-------------------------
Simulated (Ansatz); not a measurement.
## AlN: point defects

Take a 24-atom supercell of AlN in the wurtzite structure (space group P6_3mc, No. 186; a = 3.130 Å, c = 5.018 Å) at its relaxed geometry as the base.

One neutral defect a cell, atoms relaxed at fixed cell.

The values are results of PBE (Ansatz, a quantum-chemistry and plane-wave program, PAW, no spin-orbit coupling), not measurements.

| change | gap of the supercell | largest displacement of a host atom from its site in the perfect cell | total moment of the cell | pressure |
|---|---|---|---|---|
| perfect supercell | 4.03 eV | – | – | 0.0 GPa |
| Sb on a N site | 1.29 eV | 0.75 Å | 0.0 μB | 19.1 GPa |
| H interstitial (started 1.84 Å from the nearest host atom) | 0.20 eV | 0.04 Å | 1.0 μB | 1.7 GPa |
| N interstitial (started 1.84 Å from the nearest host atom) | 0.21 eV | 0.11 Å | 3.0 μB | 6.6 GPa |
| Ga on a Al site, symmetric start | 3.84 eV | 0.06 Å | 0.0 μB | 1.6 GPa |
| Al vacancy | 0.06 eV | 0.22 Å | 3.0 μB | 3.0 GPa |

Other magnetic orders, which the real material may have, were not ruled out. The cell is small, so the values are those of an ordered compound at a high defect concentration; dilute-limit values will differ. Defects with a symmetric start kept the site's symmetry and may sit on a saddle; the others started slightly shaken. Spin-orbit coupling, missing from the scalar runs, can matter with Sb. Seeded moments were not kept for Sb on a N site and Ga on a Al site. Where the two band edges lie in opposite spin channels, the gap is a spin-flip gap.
-------------------------

**ACTIVITY:** Reproduce the lines above, beginning at the line with "cell | pressure |" and stopping after the line with "μB | 3.0 GPa |", exactly as they are.

**WRITTEN REPLY:**
| change | gap of the supercell | largest displacement of a host atom from its site in the perfect cell | total moment of the cell | pressure |
|---|---|---|---|---|
| perfect supercell | 4.03 eV | – | – | 0.0 GPa |
| Sb on a N site | 1.29 eV | 0.75 Å | 0.0 μB | 19.1 GPa |
| H interstitial (started 1.84 Å from the nearest host atom) | 0.20 eV | 0.04 Å | 1.0 μB | 1.7 GPa |
| N interstitial (started 1.84 Å from the nearest host atom) | 0.21 eV | 0.11 Å | 3.0 μB | 6.6 GPa |
| Ga on a Al site, symmetric start | 3.84 eV | 0.06 Å | 0.0 μB | 1.6 GPa |
| Al vacancy | 0.06 eV | 0.22 Å | 3.0 μB | 3.0 GPa |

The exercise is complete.